§ **WORK REQUEST**:
Your answer should reproduce the full set of records exactly as given.

§ **DATA LISTING**:
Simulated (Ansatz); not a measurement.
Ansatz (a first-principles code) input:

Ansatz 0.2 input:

§ **EXERCISE ANSWER**:
Simulated (Ansatz); not a measurement.
Ansatz (a first-principles code) input:

Ansatz 0.2 input:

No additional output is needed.